§ **Work item**
Restate the records below word for word, leaving nothing out.

+++ Data to examine

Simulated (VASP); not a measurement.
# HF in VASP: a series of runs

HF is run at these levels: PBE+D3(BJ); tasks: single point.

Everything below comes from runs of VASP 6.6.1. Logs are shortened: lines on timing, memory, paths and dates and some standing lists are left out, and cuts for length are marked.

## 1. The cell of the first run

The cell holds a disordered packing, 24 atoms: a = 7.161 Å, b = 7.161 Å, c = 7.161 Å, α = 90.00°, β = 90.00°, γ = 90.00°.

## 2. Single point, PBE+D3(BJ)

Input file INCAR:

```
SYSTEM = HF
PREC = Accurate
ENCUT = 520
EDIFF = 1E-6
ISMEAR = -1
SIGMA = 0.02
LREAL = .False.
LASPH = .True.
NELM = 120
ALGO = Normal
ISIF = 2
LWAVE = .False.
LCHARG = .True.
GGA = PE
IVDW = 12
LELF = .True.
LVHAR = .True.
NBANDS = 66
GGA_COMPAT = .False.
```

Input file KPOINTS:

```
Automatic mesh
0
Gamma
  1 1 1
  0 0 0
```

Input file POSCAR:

++++++

§ **Result**
Simulated (VASP); not a measurement.
# HF in VASP: a series of runs

HF is run at these levels: PBE+D3(BJ); tasks: single point.

Everything below comes from runs of VASP 6.6.1. Logs are shortened: lines on timing, memory, paths and dates and some standing lists are left out, and cuts for length are marked.

## 1. The cell of the first run

The cell holds a disordered packing, 24 atoms: a = 7.161 Å, b = 7.161 Å, c = 7.161 Å, α = 90.00°, β = 90.00°, γ = 90.00°.

## 2. Single point, PBE+D3(BJ)

Input file INCAR:

```
SYSTEM = HF
PREC = Accurate
ENCUT = 520
EDIFF = 1E-6
ISMEAR = -1
SIGMA = 0.02
LREAL = .False.
LASPH = .True.
NELM = 120
ALGO = Normal
ISIF = 2
LWAVE = .False.
LCHARG = .True.
GGA = PE
IVDW = 12
LELF = .True.
LVHAR = .True.
NBANDS = 66
GGA_COMPAT = .False.
```

Input file KPOINTS:

```
Automatic mesh
0
Gamma
  1 1 1
  0 0 0
```

Input file POSCAR:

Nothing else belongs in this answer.